Source material:
****

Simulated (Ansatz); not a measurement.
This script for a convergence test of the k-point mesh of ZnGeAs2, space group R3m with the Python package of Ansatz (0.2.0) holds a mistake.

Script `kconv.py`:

****

Work task: Reproduce the records above exactly, from the first line through the line containing "This script for", and output nothing else.

Exercise response:
Simulated (Ansatz); not a measurement.
This script for a convergence test of the k-point mesh of ZnGeAs2, space group R3m with the Python package of Ansatz (0.2.0) holds a mistake.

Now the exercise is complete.